_ _ _

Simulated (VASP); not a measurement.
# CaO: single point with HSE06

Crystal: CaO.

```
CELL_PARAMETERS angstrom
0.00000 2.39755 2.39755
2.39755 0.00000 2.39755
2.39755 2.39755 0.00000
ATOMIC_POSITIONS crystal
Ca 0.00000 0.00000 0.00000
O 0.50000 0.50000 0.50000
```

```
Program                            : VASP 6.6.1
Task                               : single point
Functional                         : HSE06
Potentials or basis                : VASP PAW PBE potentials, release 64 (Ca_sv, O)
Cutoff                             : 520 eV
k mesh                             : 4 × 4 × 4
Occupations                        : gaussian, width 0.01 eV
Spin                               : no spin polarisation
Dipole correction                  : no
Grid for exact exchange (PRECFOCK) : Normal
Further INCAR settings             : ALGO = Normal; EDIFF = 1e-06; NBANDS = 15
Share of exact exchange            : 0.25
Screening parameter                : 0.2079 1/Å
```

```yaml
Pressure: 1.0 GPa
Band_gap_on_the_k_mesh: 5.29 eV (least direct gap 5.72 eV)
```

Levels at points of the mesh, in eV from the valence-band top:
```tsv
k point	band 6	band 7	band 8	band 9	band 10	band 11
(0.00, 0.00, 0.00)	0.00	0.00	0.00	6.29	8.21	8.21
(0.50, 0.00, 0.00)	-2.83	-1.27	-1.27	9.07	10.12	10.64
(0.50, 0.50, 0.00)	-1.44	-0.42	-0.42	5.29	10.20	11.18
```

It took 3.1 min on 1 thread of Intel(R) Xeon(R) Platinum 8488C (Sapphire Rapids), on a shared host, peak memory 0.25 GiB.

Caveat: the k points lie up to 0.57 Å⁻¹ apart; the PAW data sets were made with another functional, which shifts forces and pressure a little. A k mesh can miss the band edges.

_ _ _

**Work order:**
Every line from the top of the material above through the line holding "It took 3.1" should be reproduced word for word, and nothing beyond it.

**Solution:**
Simulated (VASP); not a measurement.
# CaO: single point with HSE06

Crystal: CaO.

```
CELL_PARAMETERS angstrom
0.00000 2.39755 2.39755
2.39755 0.00000 2.39755
2.39755 2.39755 0.00000
ATOMIC_POSITIONS crystal
Ca 0.00000 0.00000 0.00000
O 0.50000 0.50000 0.50000
```

```
Program                            : VASP 6.6.1
Task                               : single point
Functional                         : HSE06
Potentials or basis                : VASP PAW PBE potentials, release 64 (Ca_sv, O)
Cutoff                             : 520 eV
k mesh                             : 4 × 4 × 4
Occupations                        : gaussian, width 0.01 eV
Spin                               : no spin polarisation
Dipole correction                  : no
Grid for exact exchange (PRECFOCK) : Normal
Further INCAR settings             : ALGO = Normal; EDIFF = 1e-06; NBANDS = 15
Share of exact exchange            : 0.25
Screening parameter                : 0.2079 1/Å
```

```yaml
Pressure: 1.0 GPa
Band_gap_on_the_k_mesh: 5.29 eV (least direct gap 5.72 eV)
```

Levels at points of the mesh, in eV from the valence-band top:
```tsv
k point	band 6	band 7	band 8	band 9	band 10	band 11
(0.00, 0.00, 0.00)	0.00	0.00	0.00	6.29	8.21	8.21
(0.50, 0.00, 0.00)	-2.83	-1.27	-1.27	9.07	10.12	10.64
(0.50, 0.50, 0.00)	-1.44	-0.42	-0.42	5.29	10.20	11.18
```

It took 3.1 min on 1 thread of Intel(R) Xeon(R) Platinum 8488C (Sapphire Rapids), on a shared host, peak memory 0.25 GiB.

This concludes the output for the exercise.